* **ACTION ITEM**:
Repeat the lines of the data exactly, from the first one through the one that contains "Still holding for".

* **MATERIAL PROVIDED**:
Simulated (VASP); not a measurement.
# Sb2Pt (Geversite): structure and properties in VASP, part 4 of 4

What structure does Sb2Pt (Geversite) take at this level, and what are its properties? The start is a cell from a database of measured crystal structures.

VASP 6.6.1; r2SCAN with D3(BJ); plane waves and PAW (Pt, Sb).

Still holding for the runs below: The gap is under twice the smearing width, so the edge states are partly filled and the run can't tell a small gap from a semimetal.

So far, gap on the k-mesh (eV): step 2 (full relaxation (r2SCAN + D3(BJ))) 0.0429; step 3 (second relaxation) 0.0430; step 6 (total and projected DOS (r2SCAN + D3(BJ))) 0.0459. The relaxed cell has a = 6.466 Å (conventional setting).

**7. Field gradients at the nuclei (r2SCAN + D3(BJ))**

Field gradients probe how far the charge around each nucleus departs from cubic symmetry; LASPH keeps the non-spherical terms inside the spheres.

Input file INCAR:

* **YOUR RESPONSE**:
Simulated (VASP); not a measurement.
# Sb2Pt (Geversite): structure and properties in VASP, part 4 of 4

What structure does Sb2Pt (Geversite) take at this level, and what are its properties? The start is a cell from a database of measured crystal structures.

VASP 6.6.1; r2SCAN with D3(BJ); plane waves and PAW (Pt, Sb).

Still holding for the runs below: The gap is under twice the smearing width, so the edge states are partly filled and the run can't tell a small gap from a semimetal.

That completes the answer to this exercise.